### Exercise
Nothing but an exact copy of the data should be output.

### Dataset entries
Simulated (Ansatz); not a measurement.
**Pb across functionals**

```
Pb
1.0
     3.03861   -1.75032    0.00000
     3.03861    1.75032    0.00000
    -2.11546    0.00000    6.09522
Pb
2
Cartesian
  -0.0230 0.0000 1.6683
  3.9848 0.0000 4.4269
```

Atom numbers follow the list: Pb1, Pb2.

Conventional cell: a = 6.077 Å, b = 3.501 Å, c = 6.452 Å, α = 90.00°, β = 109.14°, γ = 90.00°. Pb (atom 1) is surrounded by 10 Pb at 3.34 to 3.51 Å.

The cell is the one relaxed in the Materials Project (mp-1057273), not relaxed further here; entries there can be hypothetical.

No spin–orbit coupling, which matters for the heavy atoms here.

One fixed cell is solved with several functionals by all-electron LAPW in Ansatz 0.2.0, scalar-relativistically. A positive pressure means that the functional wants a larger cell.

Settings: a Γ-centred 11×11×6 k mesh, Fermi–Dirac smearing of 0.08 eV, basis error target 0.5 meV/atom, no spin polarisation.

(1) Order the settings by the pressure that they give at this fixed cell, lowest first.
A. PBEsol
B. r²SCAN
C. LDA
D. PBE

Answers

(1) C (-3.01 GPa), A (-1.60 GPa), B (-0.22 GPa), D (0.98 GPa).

### Exercise response
Simulated (Ansatz); not a measurement.
**Pb across functionals**

```
Pb
1.0
     3.03861   -1.75032    0.00000
     3.03861    1.75032    0.00000
    -2.11546    0.00000    6.09522
Pb
2
Cartesian
  -0.0230 0.0000 1.6683
  3.9848 0.0000 4.4269
```

Atom numbers follow the list: Pb1, Pb2.

Conventional cell: a = 6.077 Å, b = 3.501 Å, c = 6.452 Å, α = 90.00°, β = 109.14°, γ = 90.00°. Pb (atom 1) is surrounded by 10 Pb at 3.34 to 3.51 Å.

The cell is the one relaxed in the Materials Project (mp-1057273), not relaxed further here; entries there can be hypothetical.

No spin–orbit coupling, which matters for the heavy atoms here.

One fixed cell is solved with several functionals by all-electron LAPW in Ansatz 0.2.0, scalar-relativistically. A positive pressure means that the functional wants a larger cell.

Settings: a Γ-centred 11×11×6 k mesh, Fermi–Dirac smearing of 0.08 eV, basis error target 0.5 meV/atom, no spin polarisation.

(1) Order the settings by the pressure that they give at this fixed cell, lowest first.
A. PBEsol
B. r²SCAN
C. LDA
D. PBE

Answers

(1) C (-3.01 GPa), A (-1.60 GPa), B (-0.22 GPa), D (0.98 GPa).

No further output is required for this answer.